*Dataset records*:
+---+

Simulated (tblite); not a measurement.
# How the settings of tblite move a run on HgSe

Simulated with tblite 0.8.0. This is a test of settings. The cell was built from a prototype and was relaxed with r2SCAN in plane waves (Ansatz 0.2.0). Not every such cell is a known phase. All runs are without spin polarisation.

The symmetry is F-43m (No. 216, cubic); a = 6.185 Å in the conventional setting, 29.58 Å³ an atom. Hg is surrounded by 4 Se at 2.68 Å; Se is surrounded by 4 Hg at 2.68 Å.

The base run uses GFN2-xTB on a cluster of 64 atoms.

+---+

*Assigned task*:
Retype the complete listing verbatim.

*Task answer*:
Simulated (tblite); not a measurement.
# How the settings of tblite move a run on HgSe

Simulated with tblite 0.8.0. This is a test of settings. The cell was built from a prototype and was relaxed with r2SCAN in plane waves (Ansatz 0.2.0). Not every such cell is a known phase. All runs are without spin polarisation.

The symmetry is F-43m (No. 216, cubic); a = 6.185 Å in the conventional setting, 29.58 Å³ an atom. Hg is surrounded by 4 Se at 2.68 Å; Se is surrounded by 4 Hg at 2.68 Å.

The base run uses GFN2-xTB on a cluster of 64 atoms.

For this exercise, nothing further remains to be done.